#### Entries shown:
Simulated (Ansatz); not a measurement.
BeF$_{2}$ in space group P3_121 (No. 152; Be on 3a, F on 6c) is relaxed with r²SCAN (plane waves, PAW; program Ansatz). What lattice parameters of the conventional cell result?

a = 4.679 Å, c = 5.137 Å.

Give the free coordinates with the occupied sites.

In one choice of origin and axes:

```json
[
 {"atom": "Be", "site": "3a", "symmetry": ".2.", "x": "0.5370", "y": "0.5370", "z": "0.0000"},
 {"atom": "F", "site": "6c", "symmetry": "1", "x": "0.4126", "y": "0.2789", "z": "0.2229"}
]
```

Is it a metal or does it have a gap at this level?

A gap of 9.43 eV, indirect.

#### Assignment:
Return the material exactly. Leave out no line.

#### Exercise output:
Simulated (Ansatz); not a measurement.
BeF$_{2}$ in space group P3_121 (No. 152; Be on 3a, F on 6c) is relaxed with r²SCAN (plane waves, PAW; program Ansatz). What lattice parameters of the conventional cell result?

a = 4.679 Å, c = 5.137 Å.

Give the free coordinates with the occupied sites.

In one choice of origin and axes:

```json
[
 {"atom": "Be", "site": "3a", "symmetry": ".2.", "x": "0.5370", "y": "0.5370", "z": "0.0000"},
 {"atom": "F", "site": "6c", "symmetry": "1", "x": "0.4126", "y": "0.2789", "z": "0.2229"}
]
```

Is it a metal or does it have a gap at this level?

A gap of 9.43 eV, indirect.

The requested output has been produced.